WORK TASK:
Without omitting anything, copy every entry word for word.

§

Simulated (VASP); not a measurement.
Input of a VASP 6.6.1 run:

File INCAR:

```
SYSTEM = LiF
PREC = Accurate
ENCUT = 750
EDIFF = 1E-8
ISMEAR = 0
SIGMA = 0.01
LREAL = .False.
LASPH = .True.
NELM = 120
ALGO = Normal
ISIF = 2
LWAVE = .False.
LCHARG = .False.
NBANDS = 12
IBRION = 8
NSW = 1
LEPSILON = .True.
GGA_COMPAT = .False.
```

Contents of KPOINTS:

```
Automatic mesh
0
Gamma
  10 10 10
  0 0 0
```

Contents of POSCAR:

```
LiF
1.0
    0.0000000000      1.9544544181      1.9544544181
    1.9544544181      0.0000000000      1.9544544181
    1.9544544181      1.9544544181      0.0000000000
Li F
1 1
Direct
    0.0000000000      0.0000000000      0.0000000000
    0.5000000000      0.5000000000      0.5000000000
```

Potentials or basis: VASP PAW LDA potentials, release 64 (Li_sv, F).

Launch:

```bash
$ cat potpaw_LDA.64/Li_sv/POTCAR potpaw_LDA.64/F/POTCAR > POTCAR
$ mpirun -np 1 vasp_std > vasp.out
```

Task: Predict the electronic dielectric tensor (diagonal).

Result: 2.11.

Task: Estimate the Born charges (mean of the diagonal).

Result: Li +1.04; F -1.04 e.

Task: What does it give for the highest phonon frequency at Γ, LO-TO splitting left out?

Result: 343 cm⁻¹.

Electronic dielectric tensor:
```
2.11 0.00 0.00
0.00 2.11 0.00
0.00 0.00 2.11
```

§

EXPECTED ANSWER:
Simulated (VASP); not a measurement.
Input of a VASP 6.6.1 run:

File INCAR:

```
SYSTEM = LiF
PREC = Accurate
ENCUT = 750
EDIFF = 1E-8
ISMEAR = 0
SIGMA = 0.01
LREAL = .False.
LASPH = .True.
NELM = 120
ALGO = Normal
ISIF = 2
LWAVE = .False.
LCHARG = .False.
NBANDS = 12
IBRION = 8
NSW = 1
LEPSILON = .True.
GGA_COMPAT = .False.
```

Contents of KPOINTS:

```
Automatic mesh
0
Gamma
  10 10 10
  0 0 0
```

Contents of POSCAR:

```
LiF
1.0
    0.0000000000      1.9544544181      1.9544544181
    1.9544544181      0.0000000000      1.9544544181
    1.9544544181      1.9544544181      0.0000000000
Li F
1 1
Direct
    0.0000000000      0.0000000000      0.0000000000
    0.5000000000      0.5000000000      0.5000000000
```

Potentials or basis: VASP PAW LDA potentials, release 64 (Li_sv, F).

Launch:

```bash
$ cat potpaw_LDA.64/Li_sv/POTCAR potpaw_LDA.64/F/POTCAR > POTCAR
$ mpirun -np 1 vasp_std > vasp.out
```

Task: Predict the electronic dielectric tensor (diagonal).

Result: 2.11.

Task: Estimate the Born charges (mean of the diagonal).

Result: Li +1.04; F -1.04 e.

Task: What does it give for the highest phonon frequency at Γ, LO-TO splitting left out?

Result: 343 cm⁻¹.

Electronic dielectric tensor:
```
2.11 0.00 0.00
0.00 2.11 0.00
0.00 0.00 2.11
```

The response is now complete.